- [Supplied entries]:
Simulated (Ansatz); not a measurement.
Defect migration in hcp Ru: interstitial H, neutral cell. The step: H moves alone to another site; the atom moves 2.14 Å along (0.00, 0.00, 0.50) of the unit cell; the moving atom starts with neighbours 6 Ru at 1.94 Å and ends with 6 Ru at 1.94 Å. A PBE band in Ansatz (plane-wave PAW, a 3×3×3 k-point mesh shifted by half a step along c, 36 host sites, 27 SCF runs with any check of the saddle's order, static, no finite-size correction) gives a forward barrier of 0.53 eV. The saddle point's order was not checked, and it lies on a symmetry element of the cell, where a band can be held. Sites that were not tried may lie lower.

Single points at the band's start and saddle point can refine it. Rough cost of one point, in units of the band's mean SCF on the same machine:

- [Work request]:
Restate the material word for word, but only from its first line through the line containing "Defect migration in".

- [Answer space]:
Simulated (Ansatz); not a measurement.
Defect migration in hcp Ru: interstitial H, neutral cell. The step: H moves alone to another site; the atom moves 2.14 Å along (0.00, 0.00, 0.50) of the unit cell; the moving atom starts with neighbours 6 Ru at 1.94 Å and ends with 6 Ru at 1.94 Å. A PBE band in Ansatz (plane-wave PAW, a 3×3×3 k-point mesh shifted by half a step along c, 36 host sites, 27 SCF runs with any check of the saddle's order, static, no finite-size correction) gives a forward barrier of 0.53 eV. The saddle point's order was not checked, and it lies on a symmetry element of the cell, where a band can be held. Sites that were not tried may lie lower.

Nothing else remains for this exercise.